Output the entries underneath exactly as they are.

Dataset:
━━━━━━━━━━━━━━━━
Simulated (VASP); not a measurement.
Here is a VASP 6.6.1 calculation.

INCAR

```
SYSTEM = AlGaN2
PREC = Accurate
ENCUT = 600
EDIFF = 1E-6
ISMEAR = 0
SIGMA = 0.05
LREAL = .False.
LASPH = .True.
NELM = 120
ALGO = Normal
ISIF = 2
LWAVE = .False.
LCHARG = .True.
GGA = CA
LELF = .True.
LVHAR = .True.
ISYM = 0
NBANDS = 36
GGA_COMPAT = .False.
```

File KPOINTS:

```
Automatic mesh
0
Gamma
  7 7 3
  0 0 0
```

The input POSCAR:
━━━━━━━━━━━━━━━━

Answer section:
Simulated (VASP); not a measurement.
Here is a VASP 6.6.1 calculation.

INCAR

```
SYSTEM = AlGaN2
PREC = Accurate
ENCUT = 600
EDIFF = 1E-6
ISMEAR = 0
SIGMA = 0.05
LREAL = .False.
LASPH = .True.
NELM = 120
ALGO = Normal
ISIF = 2
LWAVE = .False.
LCHARG = .True.
GGA = CA
LELF = .True.
LVHAR = .True.
ISYM = 0
NBANDS = 36
GGA_COMPAT = .False.
```

File KPOINTS:

```
Automatic mesh
0
Gamma
  7 7 3
  0 0 0
```

The input POSCAR:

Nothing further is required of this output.